- Information shown -
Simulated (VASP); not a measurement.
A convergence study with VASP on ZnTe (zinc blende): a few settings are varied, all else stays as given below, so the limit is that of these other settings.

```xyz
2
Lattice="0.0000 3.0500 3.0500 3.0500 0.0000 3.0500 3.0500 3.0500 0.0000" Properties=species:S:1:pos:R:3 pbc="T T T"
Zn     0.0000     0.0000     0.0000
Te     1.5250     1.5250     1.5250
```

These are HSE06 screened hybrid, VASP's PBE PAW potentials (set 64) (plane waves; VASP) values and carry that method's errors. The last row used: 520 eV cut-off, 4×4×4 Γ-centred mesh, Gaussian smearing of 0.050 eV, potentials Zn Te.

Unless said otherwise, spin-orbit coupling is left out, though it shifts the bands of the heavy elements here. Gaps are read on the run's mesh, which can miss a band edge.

- Work task -
The output should restate the data exactly, with no line missing.

- Task result -
Simulated (VASP); not a measurement.
A convergence study with VASP on ZnTe (zinc blende): a few settings are varied, all else stays as given below, so the limit is that of these other settings.

```xyz
2
Lattice="0.0000 3.0500 3.0500 3.0500 0.0000 3.0500 3.0500 3.0500 0.0000" Properties=species:S:1:pos:R:3 pbc="T T T"
Zn     0.0000     0.0000     0.0000
Te     1.5250     1.5250     1.5250
```

These are HSE06 screened hybrid, VASP's PBE PAW potentials (set 64) (plane waves; VASP) values and carry that method's errors. The last row used: 520 eV cut-off, 4×4×4 Γ-centred mesh, Gaussian smearing of 0.050 eV, potentials Zn Te.

Unless said otherwise, spin-orbit coupling is left out, though it shifts the bands of the heavy elements here. Gaps are read on the run's mesh, which can miss a band edge.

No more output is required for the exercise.